Exercise - Set down the entries below once more, precisely as they stand.

Data to examine -
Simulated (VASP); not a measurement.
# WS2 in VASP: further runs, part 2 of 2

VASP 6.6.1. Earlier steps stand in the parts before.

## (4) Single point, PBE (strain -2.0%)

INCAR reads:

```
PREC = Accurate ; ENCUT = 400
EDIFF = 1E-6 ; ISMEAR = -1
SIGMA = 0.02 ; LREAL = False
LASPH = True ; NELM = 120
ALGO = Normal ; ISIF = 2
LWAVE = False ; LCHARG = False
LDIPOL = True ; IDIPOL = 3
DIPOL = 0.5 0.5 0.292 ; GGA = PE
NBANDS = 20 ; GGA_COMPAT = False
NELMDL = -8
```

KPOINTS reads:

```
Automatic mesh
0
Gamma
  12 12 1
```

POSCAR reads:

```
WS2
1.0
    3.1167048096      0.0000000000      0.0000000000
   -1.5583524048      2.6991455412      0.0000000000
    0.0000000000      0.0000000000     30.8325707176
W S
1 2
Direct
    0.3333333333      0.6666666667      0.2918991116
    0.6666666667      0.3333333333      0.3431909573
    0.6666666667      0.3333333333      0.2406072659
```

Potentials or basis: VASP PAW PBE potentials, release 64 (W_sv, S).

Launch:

Your response -
Simulated (VASP); not a measurement.
# WS2 in VASP: further runs, part 2 of 2

VASP 6.6.1. Earlier steps stand in the parts before.

## (4) Single point, PBE (strain -2.0%)

INCAR reads:

```
PREC = Accurate ; ENCUT = 400
EDIFF = 1E-6 ; ISMEAR = -1
SIGMA = 0.02 ; LREAL = False
LASPH = True ; NELM = 120
ALGO = Normal ; ISIF = 2
LWAVE = False ; LCHARG = False
LDIPOL = True ; IDIPOL = 3
DIPOL = 0.5 0.5 0.292 ; GGA = PE
NBANDS = 20 ; GGA_COMPAT = False
NELMDL = -8
```

KPOINTS reads:

```
Automatic mesh
0
Gamma
  12 12 1
```

POSCAR reads:

```
WS2
1.0
    3.1167048096      0.0000000000      0.0000000000
   -1.5583524048      2.6991455412      0.0000000000
    0.0000000000      0.0000000000     30.8325707176
W S
1 2
Direct
    0.3333333333      0.6666666667      0.2918991116
    0.6666666667      0.3333333333      0.3431909573
    0.6666666667      0.3333333333      0.2406072659
```

Potentials or basis: VASP PAW PBE potentials, release 64 (W_sv, S).

Launch:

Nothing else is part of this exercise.